▸ EXTRACTED DATA
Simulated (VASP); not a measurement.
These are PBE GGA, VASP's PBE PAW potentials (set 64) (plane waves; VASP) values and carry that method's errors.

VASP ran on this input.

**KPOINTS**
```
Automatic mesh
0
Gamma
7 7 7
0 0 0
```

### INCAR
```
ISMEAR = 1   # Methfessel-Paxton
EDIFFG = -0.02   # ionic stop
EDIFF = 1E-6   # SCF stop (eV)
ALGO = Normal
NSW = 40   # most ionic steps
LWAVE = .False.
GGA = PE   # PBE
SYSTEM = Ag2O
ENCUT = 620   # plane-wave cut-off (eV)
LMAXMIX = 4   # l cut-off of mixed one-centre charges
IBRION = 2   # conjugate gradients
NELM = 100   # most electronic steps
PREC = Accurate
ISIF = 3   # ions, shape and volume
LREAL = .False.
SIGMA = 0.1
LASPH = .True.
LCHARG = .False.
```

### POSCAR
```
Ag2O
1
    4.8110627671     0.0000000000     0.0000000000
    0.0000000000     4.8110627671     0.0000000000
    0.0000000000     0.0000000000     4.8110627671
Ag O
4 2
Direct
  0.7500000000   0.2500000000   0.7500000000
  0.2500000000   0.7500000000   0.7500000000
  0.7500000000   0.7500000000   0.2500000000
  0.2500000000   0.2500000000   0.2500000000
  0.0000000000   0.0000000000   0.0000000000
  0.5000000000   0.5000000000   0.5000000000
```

▸ WORK REQUEST
Write every record out again exactly.

▸ EXERCISE ANSWER
Simulated (VASP); not a measurement.
These are PBE GGA, VASP's PBE PAW potentials (set 64) (plane waves; VASP) values and carry that method's errors.

VASP ran on this input.

**KPOINTS**
```
Automatic mesh
0
Gamma
7 7 7
0 0 0
```

### INCAR
```
ISMEAR = 1   # Methfessel-Paxton
EDIFFG = -0.02   # ionic stop
EDIFF = 1E-6   # SCF stop (eV)
ALGO = Normal
NSW = 40   # most ionic steps
LWAVE = .False.
GGA = PE   # PBE
SYSTEM = Ag2O
ENCUT = 620   # plane-wave cut-off (eV)
LMAXMIX = 4   # l cut-off of mixed one-centre charges
IBRION = 2   # conjugate gradients
NELM = 100   # most electronic steps
PREC = Accurate
ISIF = 3   # ions, shape and volume
LREAL = .False.
SIGMA = 0.1
LASPH = .True.
LCHARG = .False.
```

### POSCAR
```
Ag2O
1
    4.8110627671     0.0000000000     0.0000000000
    0.0000000000     4.8110627671     0.0000000000
    0.0000000000     0.0000000000     4.8110627671
Ag O
4 2
Direct
  0.7500000000   0.2500000000   0.7500000000
  0.2500000000   0.7500000000   0.7500000000
  0.7500000000   0.7500000000   0.2500000000
  0.2500000000   0.2500000000   0.2500000000
  0.0000000000   0.0000000000   0.0000000000
  0.5000000000   0.5000000000   0.5000000000
```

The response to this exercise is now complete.